▸ ACTIVITY:
Once you reach the line containing "Calculation (FLEUR MaX-R8.1" in the entries below, write out that line and each one after it down to the line containing "A is C (energy", exactly and with nothing added.

▸ SUPPLIED MATERIAL:

^^^^^^^^

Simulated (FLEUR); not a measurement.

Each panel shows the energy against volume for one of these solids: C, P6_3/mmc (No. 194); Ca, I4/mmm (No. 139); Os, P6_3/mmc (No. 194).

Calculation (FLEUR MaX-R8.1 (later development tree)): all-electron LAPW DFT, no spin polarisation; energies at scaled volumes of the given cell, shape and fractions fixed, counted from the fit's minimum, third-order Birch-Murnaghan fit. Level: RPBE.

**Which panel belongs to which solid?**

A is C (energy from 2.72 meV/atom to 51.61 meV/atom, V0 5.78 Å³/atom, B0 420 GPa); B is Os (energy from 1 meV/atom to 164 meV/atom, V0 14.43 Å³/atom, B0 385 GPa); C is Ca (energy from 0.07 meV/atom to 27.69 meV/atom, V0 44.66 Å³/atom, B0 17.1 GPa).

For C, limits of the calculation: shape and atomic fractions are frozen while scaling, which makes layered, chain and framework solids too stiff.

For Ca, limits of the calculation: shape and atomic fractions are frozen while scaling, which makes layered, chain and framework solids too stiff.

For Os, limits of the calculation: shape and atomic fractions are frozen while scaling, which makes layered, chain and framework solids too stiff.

^^^^^^^^

▸ RESPONSE AREA:
Calculation (FLEUR MaX-R8.1 (later development tree)): all-electron LAPW DFT, no spin polarisation; energies at scaled volumes of the given cell, shape and fractions fixed, counted from the fit's minimum, third-order Birch-Murnaghan fit. Level: RPBE.

**Which panel belongs to which solid?**

A is C (energy from 2.72 meV/atom to 51.61 meV/atom, V0 5.78 Å³/atom, B0 420 GPa); B is Os (energy from 1 meV/atom to 164 meV/atom, V0 14.43 Å³/atom, B0 385 GPa); C is Ca (energy from 0.07 meV/atom to 27.69 meV/atom, V0 44.66 Å³/atom, B0 17.1 GPa).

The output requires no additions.